◆ **DATA LISTING**:

....................

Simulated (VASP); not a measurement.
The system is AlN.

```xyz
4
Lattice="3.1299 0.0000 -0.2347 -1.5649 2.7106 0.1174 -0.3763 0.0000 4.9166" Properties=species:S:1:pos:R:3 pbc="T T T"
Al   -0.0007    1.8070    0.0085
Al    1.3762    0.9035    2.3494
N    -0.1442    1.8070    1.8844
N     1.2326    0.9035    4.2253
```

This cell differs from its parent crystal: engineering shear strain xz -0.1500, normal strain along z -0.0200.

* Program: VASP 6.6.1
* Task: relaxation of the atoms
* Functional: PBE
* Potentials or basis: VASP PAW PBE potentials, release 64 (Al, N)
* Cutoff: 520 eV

....................

◆ **ASSIGNED TASK**: Your answer must be an exact copy of every record.

◆ **WORKED SOLUTION**:
Simulated (VASP); not a measurement.
The system is AlN.

```xyz
4
Lattice="3.1299 0.0000 -0.2347 -1.5649 2.7106 0.1174 -0.3763 0.0000 4.9166" Properties=species:S:1:pos:R:3 pbc="T T T"
Al   -0.0007    1.8070    0.0085
Al    1.3762    0.9035    2.3494
N    -0.1442    1.8070    1.8844
N     1.2326    0.9035    4.2253
```

This cell differs from its parent crystal: engineering shear strain xz -0.1500, normal strain along z -0.0200.

* Program: VASP 6.6.1
* Task: relaxation of the atoms
* Functional: PBE
* Potentials or basis: VASP PAW PBE potentials, release 64 (Al, N)
* Cutoff: 520 eV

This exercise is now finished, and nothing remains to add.